PROVIDED RECORDS:
*****

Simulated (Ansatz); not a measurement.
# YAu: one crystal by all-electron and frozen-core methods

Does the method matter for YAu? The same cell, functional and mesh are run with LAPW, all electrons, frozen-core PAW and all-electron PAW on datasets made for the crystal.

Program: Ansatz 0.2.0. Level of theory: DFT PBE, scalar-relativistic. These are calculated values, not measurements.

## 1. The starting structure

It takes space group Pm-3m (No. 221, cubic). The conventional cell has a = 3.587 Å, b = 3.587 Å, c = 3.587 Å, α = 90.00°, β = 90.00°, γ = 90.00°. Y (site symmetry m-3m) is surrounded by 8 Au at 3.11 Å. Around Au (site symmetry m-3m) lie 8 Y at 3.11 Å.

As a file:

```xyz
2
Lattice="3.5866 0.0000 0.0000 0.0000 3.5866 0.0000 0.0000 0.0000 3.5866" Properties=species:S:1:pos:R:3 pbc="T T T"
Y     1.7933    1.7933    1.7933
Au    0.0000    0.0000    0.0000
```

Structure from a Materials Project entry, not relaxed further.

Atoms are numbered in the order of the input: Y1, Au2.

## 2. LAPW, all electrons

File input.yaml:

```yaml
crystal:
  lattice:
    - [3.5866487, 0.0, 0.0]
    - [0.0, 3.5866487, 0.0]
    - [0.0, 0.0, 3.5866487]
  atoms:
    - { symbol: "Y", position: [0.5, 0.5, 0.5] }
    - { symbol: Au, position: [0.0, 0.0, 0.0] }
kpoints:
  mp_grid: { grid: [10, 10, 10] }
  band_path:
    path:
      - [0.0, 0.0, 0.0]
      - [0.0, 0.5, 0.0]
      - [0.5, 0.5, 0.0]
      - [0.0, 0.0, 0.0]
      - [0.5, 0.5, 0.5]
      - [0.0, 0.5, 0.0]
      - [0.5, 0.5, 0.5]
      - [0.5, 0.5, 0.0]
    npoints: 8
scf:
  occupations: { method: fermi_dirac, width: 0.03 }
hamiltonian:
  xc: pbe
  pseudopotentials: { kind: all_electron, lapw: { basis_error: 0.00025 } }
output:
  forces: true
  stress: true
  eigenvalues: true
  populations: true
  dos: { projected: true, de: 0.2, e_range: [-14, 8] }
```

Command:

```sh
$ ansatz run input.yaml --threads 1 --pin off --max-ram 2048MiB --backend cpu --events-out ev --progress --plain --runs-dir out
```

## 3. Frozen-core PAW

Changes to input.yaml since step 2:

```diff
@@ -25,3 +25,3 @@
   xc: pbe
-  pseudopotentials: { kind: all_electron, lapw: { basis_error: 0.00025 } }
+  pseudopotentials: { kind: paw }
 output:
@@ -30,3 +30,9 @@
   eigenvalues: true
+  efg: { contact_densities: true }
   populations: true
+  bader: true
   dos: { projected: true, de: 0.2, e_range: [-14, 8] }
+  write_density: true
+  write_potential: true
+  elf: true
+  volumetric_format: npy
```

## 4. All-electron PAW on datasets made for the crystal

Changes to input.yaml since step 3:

*****

BRIEF: After locating the line holding "# YAu: one crystal" above, output exactly that line and every line after it through the line holding "Program: Ansatz 0.2.0.". Include nothing else.

ANSWER SECTION:
# YAu: one crystal by all-electron and frozen-core methods

Does the method matter for YAu? The same cell, functional and mesh are run with LAPW, all electrons, frozen-core PAW and all-electron PAW on datasets made for the crystal.

Program: Ansatz 0.2.0. Level of theory: DFT PBE, scalar-relativistic. These are calculated values, not measurements.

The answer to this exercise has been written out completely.